**BRIEF**
Print the lines below exactly as written, with none missing.

════════

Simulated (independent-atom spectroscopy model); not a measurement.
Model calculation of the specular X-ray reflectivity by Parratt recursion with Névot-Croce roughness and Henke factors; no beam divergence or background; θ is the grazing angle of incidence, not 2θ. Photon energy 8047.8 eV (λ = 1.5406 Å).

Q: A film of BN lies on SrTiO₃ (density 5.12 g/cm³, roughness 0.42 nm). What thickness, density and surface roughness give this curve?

════════

**YOUR RESPONSE**
Simulated (independent-atom spectroscopy model); not a measurement.
Model calculation of the specular X-ray reflectivity by Parratt recursion with Névot-Croce roughness and Henke factors; no beam divergence or background; θ is the grazing angle of incidence, not 2θ. Photon energy 8047.8 eV (λ = 1.5406 Å).

Q: A film of BN lies on SrTiO₃ (density 5.12 g/cm³, roughness 0.42 nm). What thickness, density and surface roughness give this curve?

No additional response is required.